THE DATA –
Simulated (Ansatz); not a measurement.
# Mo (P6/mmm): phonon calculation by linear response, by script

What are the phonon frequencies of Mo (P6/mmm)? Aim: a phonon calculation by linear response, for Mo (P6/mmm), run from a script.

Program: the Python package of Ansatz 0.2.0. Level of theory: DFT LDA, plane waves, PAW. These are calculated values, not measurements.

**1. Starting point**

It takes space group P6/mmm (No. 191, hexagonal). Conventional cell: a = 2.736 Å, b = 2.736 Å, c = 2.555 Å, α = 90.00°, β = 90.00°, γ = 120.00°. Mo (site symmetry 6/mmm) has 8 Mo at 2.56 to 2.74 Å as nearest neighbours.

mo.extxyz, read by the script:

WORK REQUEST –
Could you write out all of the entries precisely as they stand?

WRITTEN RESPONSE –
Simulated (Ansatz); not a measurement.
# Mo (P6/mmm): phonon calculation by linear response, by script

What are the phonon frequencies of Mo (P6/mmm)? Aim: a phonon calculation by linear response, for Mo (P6/mmm), run from a script.

Program: the Python package of Ansatz 0.2.0. Level of theory: DFT LDA, plane waves, PAW. These are calculated values, not measurements.

**1. Starting point**

It takes space group P6/mmm (No. 191, hexagonal). Conventional cell: a = 2.736 Å, b = 2.736 Å, c = 2.555 Å, α = 90.00°, β = 90.00°, γ = 120.00°. Mo (site symmetry 6/mmm) has 8 Mo at 2.56 to 2.74 Å as nearest neighbours.

mo.extxyz, read by the script:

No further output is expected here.